• [Supplied material]
+ + + +

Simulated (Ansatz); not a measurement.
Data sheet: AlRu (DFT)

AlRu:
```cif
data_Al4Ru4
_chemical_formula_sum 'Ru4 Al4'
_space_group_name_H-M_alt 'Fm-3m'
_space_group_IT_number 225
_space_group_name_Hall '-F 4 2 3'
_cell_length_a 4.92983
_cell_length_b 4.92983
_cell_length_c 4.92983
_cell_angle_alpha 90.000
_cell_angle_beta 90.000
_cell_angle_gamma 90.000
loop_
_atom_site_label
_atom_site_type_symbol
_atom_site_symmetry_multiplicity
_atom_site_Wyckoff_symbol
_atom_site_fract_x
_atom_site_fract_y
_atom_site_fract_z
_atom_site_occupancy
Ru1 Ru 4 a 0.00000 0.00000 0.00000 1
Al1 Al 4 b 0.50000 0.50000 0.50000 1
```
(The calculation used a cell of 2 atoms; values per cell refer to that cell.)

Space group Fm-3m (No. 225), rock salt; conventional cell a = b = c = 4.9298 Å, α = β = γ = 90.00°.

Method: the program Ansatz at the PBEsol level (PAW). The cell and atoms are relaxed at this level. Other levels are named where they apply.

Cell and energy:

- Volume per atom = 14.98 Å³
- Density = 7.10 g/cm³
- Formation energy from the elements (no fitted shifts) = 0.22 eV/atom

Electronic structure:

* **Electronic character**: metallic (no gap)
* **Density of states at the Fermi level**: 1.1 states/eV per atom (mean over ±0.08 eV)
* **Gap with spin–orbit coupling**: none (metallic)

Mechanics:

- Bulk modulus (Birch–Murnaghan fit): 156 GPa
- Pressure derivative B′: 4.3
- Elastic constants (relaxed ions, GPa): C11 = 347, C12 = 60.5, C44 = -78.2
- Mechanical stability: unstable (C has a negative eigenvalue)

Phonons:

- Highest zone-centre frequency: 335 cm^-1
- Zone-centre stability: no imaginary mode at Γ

+ + + +

• [Requirement] Produce a word-for-word copy of everything above from the line holding "- Volume per atom = 14.98 Å³" down to the line holding "- Highest zone-centre frequency: 335 cm^-1", with both of those lines kept.

• [Exercise solution]
- Volume per atom = 14.98 Å³
- Density = 7.10 g/cm³
- Formation energy from the elements (no fitted shifts) = 0.22 eV/atom

Electronic structure:

* **Electronic character**: metallic (no gap)
* **Density of states at the Fermi level**: 1.1 states/eV per atom (mean over ±0.08 eV)
* **Gap with spin–orbit coupling**: none (metallic)

Mechanics:

- Bulk modulus (Birch–Murnaghan fit): 156 GPa
- Pressure derivative B′: 4.3
- Elastic constants (relaxed ions, GPa): C11 = 347, C12 = 60.5, C44 = -78.2
- Mechanical stability: unstable (C has a negative eigenvalue)

Phonons:

- Highest zone-centre frequency: 335 cm^-1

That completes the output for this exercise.